## EXTRACTED DATA
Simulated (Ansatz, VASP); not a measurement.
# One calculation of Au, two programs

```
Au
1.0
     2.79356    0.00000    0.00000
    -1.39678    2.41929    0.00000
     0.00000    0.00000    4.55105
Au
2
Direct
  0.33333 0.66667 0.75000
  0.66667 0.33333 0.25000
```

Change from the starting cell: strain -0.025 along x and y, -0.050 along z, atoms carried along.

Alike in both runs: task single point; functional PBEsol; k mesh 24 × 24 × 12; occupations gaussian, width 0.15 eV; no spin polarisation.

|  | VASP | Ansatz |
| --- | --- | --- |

## ASSIGNED TASK
Without any change, reproduce the listing above in full.

## EXERCISE OUTPUT
Simulated (Ansatz, VASP); not a measurement.
# One calculation of Au, two programs

```
Au
1.0
     2.79356    0.00000    0.00000
    -1.39678    2.41929    0.00000
     0.00000    0.00000    4.55105
Au
2
Direct
  0.33333 0.66667 0.75000
  0.66667 0.33333 0.25000
```

Change from the starting cell: strain -0.025 along x and y, -0.050 along z, atoms carried along.

Alike in both runs: task single point; functional PBEsol; k mesh 24 × 24 × 12; occupations gaussian, width 0.15 eV; no spin polarisation.

|  | VASP | Ansatz |
| --- | --- | --- |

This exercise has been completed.